## [WORK REQUEST]
Please repeat the data exactly, leaving nothing out.

## [INFORMATION PROVIDED]

Content starts

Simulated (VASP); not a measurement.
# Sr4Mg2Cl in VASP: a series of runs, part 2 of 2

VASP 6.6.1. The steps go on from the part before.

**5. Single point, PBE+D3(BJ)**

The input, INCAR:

Content ends

## [RESULT]
Simulated (VASP); not a measurement.
# Sr4Mg2Cl in VASP: a series of runs, part 2 of 2

VASP 6.6.1. The steps go on from the part before.

**5. Single point, PBE+D3(BJ)**

The input, INCAR:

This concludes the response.